WORK TASK: Here are some records. Print all of them exactly.

########################################

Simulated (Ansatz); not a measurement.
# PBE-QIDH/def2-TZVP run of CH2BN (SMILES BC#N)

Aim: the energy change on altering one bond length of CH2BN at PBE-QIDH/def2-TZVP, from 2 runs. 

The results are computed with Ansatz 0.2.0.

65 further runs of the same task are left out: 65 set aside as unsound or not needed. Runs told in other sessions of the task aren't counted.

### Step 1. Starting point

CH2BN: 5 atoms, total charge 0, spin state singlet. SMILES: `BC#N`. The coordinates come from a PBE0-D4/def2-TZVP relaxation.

########################################

ANSWER BOX:
Simulated (Ansatz); not a measurement.
# PBE-QIDH/def2-TZVP run of CH2BN (SMILES BC#N)

Aim: the energy change on altering one bond length of CH2BN at PBE-QIDH/def2-TZVP, from 2 runs. 

The results are computed with Ansatz 0.2.0.

65 further runs of the same task are left out: 65 set aside as unsound or not needed. Runs told in other sessions of the task aren't counted.

### Step 1. Starting point

CH2BN: 5 atoms, total charge 0, spin state singlet. SMILES: `BC#N`. The coordinates come from a PBE0-D4/def2-TZVP relaxation.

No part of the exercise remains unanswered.